Begin at the top of the listing below. Write each line out exactly, ending with the line that holds "## Step 3: Coarse relaxation".

--- --- ---

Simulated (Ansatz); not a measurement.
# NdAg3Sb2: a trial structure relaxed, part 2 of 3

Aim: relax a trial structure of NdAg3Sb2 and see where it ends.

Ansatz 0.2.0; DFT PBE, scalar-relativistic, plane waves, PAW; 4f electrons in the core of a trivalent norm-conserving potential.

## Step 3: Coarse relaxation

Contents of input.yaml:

--- --- ---

ANSWER SECTION.
Simulated (Ansatz); not a measurement.
# NdAg3Sb2: a trial structure relaxed, part 2 of 3

Aim: relax a trial structure of NdAg3Sb2 and see where it ends.

Ansatz 0.2.0; DFT PBE, scalar-relativistic, plane waves, PAW; 4f electrons in the core of a trivalent norm-conserving potential.

## Step 3: Coarse relaxation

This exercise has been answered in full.